• [WORK INSTRUCTION]
Take the material below from its first line through the line containing "Question: Estimate the pressure." and, please, write those lines again exactly.

*** Begin section ***

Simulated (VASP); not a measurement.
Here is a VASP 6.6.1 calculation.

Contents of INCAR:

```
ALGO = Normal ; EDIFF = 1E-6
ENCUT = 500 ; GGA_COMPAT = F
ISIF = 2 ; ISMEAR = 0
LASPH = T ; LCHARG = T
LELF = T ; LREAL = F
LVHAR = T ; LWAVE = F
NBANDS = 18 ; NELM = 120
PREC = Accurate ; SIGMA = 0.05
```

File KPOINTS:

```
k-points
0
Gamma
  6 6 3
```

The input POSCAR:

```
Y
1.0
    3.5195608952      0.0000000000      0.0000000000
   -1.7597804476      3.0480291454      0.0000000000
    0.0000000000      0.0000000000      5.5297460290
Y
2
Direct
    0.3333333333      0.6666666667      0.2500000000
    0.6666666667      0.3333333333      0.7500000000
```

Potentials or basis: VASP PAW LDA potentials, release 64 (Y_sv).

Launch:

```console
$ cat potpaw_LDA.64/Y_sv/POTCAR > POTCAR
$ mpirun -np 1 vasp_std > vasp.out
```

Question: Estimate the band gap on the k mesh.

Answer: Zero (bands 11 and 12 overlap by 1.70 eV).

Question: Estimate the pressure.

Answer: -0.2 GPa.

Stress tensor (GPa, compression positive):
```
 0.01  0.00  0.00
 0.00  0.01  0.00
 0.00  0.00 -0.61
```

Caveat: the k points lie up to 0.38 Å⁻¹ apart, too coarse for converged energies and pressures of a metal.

*** End section ***

• [RESULT]
Simulated (VASP); not a measurement.
Here is a VASP 6.6.1 calculation.

Contents of INCAR:

```
ALGO = Normal ; EDIFF = 1E-6
ENCUT = 500 ; GGA_COMPAT = F
ISIF = 2 ; ISMEAR = 0
LASPH = T ; LCHARG = T
LELF = T ; LREAL = F
LVHAR = T ; LWAVE = F
NBANDS = 18 ; NELM = 120
PREC = Accurate ; SIGMA = 0.05
```

File KPOINTS:

```
k-points
0
Gamma
  6 6 3
```

The input POSCAR:

```
Y
1.0
    3.5195608952      0.0000000000      0.0000000000
   -1.7597804476      3.0480291454      0.0000000000
    0.0000000000      0.0000000000      5.5297460290
Y
2
Direct
    0.3333333333      0.6666666667      0.2500000000
    0.6666666667      0.3333333333      0.7500000000
```

Potentials or basis: VASP PAW LDA potentials, release 64 (Y_sv).

Launch:

```console
$ cat potpaw_LDA.64/Y_sv/POTCAR > POTCAR
$ mpirun -np 1 vasp_std > vasp.out
```

Question: Estimate the band gap on the k mesh.

Answer: Zero (bands 11 and 12 overlap by 1.70 eV).

Question: Estimate the pressure.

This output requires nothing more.